### SOURCE DATA
══════════════════════════════

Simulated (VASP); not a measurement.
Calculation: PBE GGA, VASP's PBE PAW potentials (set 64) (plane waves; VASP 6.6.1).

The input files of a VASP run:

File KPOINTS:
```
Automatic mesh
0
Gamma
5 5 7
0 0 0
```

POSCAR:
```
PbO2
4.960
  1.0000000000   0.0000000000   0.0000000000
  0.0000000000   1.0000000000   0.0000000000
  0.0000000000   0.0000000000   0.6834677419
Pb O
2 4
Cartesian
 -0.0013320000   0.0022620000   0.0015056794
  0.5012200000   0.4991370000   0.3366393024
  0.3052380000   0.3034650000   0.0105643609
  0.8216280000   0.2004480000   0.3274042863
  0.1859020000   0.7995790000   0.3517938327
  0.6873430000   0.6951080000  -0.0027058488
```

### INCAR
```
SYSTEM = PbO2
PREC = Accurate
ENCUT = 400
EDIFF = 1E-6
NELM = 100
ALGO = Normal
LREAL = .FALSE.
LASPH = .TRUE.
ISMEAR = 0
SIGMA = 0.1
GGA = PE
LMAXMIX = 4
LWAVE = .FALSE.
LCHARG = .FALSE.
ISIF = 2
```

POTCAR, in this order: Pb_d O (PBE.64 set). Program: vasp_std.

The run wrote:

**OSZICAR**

══════════════════════════════

### WORK INSTRUCTION
When you output the entries, keep every line exactly as it appears above.

### TASK OUTPUT
Simulated (VASP); not a measurement.
Calculation: PBE GGA, VASP's PBE PAW potentials (set 64) (plane waves; VASP 6.6.1).

The input files of a VASP run:

File KPOINTS:
```
Automatic mesh
0
Gamma
5 5 7
0 0 0
```

POSCAR:
```
PbO2
4.960
  1.0000000000   0.0000000000   0.0000000000
  0.0000000000   1.0000000000   0.0000000000
  0.0000000000   0.0000000000   0.6834677419
Pb O
2 4
Cartesian
 -0.0013320000   0.0022620000   0.0015056794
  0.5012200000   0.4991370000   0.3366393024
  0.3052380000   0.3034650000   0.0105643609
  0.8216280000   0.2004480000   0.3274042863
  0.1859020000   0.7995790000   0.3517938327
  0.6873430000   0.6951080000  -0.0027058488
```

### INCAR
```
SYSTEM = PbO2
PREC = Accurate
ENCUT = 400
EDIFF = 1E-6
NELM = 100
ALGO = Normal
LREAL = .FALSE.
LASPH = .TRUE.
ISMEAR = 0
SIGMA = 0.1
GGA = PE
LMAXMIX = 4
LWAVE = .FALSE.
LCHARG = .FALSE.
ISIF = 2
```

POTCAR, in this order: Pb_d O (PBE.64 set). Program: vasp_std.

The run wrote:

**OSZICAR**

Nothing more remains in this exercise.